::: DATASET

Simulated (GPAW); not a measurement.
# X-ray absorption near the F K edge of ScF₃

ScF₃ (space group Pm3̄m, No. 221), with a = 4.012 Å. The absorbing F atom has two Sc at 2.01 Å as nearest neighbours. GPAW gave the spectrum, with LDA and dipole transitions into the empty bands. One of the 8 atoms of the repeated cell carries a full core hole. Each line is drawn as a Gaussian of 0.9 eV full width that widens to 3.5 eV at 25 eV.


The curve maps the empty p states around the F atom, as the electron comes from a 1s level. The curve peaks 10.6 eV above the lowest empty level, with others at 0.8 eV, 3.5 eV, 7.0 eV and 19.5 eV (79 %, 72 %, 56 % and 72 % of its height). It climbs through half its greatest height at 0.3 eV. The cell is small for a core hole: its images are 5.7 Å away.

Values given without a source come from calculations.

::::::

**WORK INSTRUCTION**
The whole of the data must be given back word for word.

**TASK SOLUTION**
Simulated (GPAW); not a measurement.
# X-ray absorption near the F K edge of ScF₃

ScF₃ (space group Pm3̄m, No. 221), with a = 4.012 Å. The absorbing F atom has two Sc at 2.01 Å as nearest neighbours. GPAW gave the spectrum, with LDA and dipole transitions into the empty bands. One of the 8 atoms of the repeated cell carries a full core hole. Each line is drawn as a Gaussian of 0.9 eV full width that widens to 3.5 eV at 25 eV.


The curve maps the empty p states around the F atom, as the electron comes from a 1s level. The curve peaks 10.6 eV above the lowest empty level, with others at 0.8 eV, 3.5 eV, 7.0 eV and 19.5 eV (79 %, 72 %, 56 % and 72 % of its height). It climbs through half its greatest height at 0.3 eV. The cell is small for a core hole: its images are 5.7 Å away.

Values given without a source come from calculations.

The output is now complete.